• **ACTIVITY**
Each entry below is to be copied verbatim.

• **EXTRACTED MATERIAL**
·····
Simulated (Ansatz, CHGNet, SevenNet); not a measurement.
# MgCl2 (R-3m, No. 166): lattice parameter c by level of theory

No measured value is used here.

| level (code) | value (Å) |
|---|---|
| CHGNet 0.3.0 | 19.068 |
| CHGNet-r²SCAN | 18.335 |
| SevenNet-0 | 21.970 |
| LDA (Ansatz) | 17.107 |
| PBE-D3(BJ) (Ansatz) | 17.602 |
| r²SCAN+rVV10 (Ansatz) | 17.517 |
·····

• **TASK OUTPUT**
Simulated (Ansatz, CHGNet, SevenNet); not a measurement.
# MgCl2 (R-3m, No. 166): lattice parameter c by level of theory

No measured value is used here.

| level (code) | value (Å) |
|---|---|
| CHGNet 0.3.0 | 19.068 |
| CHGNet-r²SCAN | 18.335 |
| SevenNet-0 | 21.970 |
| LDA (Ansatz) | 17.107 |
| PBE-D3(BJ) (Ansatz) | 17.602 |
| r²SCAN+rVV10 (Ansatz) | 17.517 |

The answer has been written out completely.